Task item: Every record, down to the last line, must be given again exactly.

Data shown:
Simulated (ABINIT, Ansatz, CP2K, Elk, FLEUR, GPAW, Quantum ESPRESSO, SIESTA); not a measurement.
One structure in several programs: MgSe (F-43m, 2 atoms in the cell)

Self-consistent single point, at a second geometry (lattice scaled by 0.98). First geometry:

Response box:
Simulated (ABINIT, Ansatz, CP2K, Elk, FLEUR, GPAW, Quantum ESPRESSO, SIESTA); not a measurement.
One structure in several programs: MgSe (F-43m, 2 atoms in the cell)

Self-consistent single point, at a second geometry (lattice scaled by 0.98). First geometry:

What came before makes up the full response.